Retype, word for word, each line between the lines holding "SnSe₂O₆, monoclinic, space" and "Around each Sn", inclusive, and leave the rest of the data alone.

* Excerpted records:
------------------------------
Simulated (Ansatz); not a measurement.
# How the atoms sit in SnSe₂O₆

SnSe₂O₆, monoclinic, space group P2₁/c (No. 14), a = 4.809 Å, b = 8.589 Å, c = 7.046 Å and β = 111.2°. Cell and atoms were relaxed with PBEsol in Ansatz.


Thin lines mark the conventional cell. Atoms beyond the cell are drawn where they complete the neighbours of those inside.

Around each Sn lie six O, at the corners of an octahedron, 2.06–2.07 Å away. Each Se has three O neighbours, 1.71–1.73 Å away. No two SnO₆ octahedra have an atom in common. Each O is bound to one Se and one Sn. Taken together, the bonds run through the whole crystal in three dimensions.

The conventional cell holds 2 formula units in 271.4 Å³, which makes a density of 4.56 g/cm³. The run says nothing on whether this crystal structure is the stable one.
------------------------------

* Written reply:
SnSe₂O₆, monoclinic, space group P2₁/c (No. 14), a = 4.809 Å, b = 8.589 Å, c = 7.046 Å and β = 111.2°. Cell and atoms were relaxed with PBEsol in Ansatz.


Thin lines mark the conventional cell. Atoms beyond the cell are drawn where they complete the neighbours of those inside.

Around each Sn lie six O, at the corners of an octahedron, 2.06–2.07 Å away. Each Se has three O neighbours, 1.71–1.73 Å away. No two SnO₆ octahedra have an atom in common. Each O is bound to one Se and one Sn. Taken together, the bonds run through the whole crystal in three dimensions.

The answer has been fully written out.